·····

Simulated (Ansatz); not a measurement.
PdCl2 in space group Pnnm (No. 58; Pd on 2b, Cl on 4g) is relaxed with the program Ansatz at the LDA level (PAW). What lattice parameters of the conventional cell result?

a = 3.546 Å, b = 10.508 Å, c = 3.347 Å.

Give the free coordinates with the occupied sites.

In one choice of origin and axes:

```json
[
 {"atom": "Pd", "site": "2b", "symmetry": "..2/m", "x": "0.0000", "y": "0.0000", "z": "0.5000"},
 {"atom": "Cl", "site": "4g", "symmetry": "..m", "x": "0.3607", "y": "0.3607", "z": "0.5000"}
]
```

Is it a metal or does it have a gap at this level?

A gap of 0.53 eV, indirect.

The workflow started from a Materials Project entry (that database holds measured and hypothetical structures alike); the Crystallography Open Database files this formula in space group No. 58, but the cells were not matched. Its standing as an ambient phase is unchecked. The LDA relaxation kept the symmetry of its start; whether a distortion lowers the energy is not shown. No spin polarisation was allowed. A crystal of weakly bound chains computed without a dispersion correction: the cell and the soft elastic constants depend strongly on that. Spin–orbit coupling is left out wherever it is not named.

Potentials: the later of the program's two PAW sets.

·····

In the data above, start at the line that has "In one choice", stop after the line that has "The workflow started", and print every line in between exactly as it stands.

In one choice of origin and axes:

```json
[
 {"atom": "Pd", "site": "2b", "symmetry": "..2/m", "x": "0.0000", "y": "0.0000", "z": "0.5000"},
 {"atom": "Cl", "site": "4g", "symmetry": "..m", "x": "0.3607", "y": "0.3607", "z": "0.5000"}
]
```

Is it a metal or does it have a gap at this level?

A gap of 0.53 eV, indirect.

The workflow started from a Materials Project entry (that database holds measured and hypothetical structures alike); the Crystallography Open Database files this formula in space group No. 58, but the cells were not matched. Its standing as an ambient phase is unchecked. The LDA relaxation kept the symmetry of its start; whether a distortion lowers the energy is not shown. No spin polarisation was allowed. A crystal of weakly bound chains computed without a dispersion correction: the cell and the soft elastic constants depend strongly on that. Spin–orbit coupling is left out wherever it is not named.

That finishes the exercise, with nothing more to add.